** Opening Record extracts block **

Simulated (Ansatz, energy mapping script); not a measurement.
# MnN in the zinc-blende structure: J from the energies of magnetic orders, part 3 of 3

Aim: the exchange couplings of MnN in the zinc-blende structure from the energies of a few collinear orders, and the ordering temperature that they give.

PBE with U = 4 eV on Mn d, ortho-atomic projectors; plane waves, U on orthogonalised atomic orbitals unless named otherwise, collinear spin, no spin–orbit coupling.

** Closing Record extracts block **

#### Work task:
Repeat the listing above without any change.

#### Task answer:
Simulated (Ansatz, energy mapping script); not a measurement.
# MnN in the zinc-blende structure: J from the energies of magnetic orders, part 3 of 3

Aim: the exchange couplings of MnN in the zinc-blende structure from the energies of a few collinear orders, and the ordering temperature that they give.

PBE with U = 4 eV on Mn d, ortho-atomic projectors; plane waves, U on orthogonalised atomic orbitals unless named otherwise, collinear spin, no spin–orbit coupling.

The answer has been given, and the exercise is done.